(Brief) Go through the listing below from its first line and repeat each line exactly, ending at the line containing "This is a report" and including it.

(Information given)
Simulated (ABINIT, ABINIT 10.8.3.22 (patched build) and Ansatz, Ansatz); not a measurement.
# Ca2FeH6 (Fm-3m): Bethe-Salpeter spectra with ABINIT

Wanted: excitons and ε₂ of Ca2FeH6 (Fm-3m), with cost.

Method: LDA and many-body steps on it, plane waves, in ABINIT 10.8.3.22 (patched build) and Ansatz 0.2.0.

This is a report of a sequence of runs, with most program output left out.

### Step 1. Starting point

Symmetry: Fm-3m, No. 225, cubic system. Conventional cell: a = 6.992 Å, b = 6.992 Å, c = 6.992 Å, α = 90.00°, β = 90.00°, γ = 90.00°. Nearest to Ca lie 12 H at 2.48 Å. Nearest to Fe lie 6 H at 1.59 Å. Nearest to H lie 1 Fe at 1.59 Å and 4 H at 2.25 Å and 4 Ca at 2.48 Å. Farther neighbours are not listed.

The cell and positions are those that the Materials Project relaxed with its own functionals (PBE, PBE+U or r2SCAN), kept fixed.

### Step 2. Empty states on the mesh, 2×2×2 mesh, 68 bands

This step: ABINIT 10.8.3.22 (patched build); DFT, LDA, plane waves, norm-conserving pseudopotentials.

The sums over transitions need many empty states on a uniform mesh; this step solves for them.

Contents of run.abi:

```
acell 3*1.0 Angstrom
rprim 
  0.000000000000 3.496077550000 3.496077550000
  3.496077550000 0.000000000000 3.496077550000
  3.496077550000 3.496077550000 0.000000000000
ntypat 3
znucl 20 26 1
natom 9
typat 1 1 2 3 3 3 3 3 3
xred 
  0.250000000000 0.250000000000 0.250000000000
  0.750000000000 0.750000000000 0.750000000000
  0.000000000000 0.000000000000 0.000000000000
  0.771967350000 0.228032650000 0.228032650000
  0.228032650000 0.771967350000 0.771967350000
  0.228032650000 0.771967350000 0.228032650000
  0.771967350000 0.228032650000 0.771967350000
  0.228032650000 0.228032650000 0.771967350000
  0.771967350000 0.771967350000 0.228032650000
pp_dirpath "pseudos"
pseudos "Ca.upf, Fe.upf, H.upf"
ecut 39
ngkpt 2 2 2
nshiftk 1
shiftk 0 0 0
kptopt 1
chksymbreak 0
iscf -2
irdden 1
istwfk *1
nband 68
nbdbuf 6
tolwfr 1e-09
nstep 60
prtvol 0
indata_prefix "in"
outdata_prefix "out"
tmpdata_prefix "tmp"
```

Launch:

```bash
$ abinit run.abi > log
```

(Exercise answer)
Simulated (ABINIT, ABINIT 10.8.3.22 (patched build) and Ansatz, Ansatz); not a measurement.
# Ca2FeH6 (Fm-3m): Bethe-Salpeter spectra with ABINIT

Wanted: excitons and ε₂ of Ca2FeH6 (Fm-3m), with cost.

Method: LDA and many-body steps on it, plane waves, in ABINIT 10.8.3.22 (patched build) and Ansatz 0.2.0.

This is a report of a sequence of runs, with most program output left out.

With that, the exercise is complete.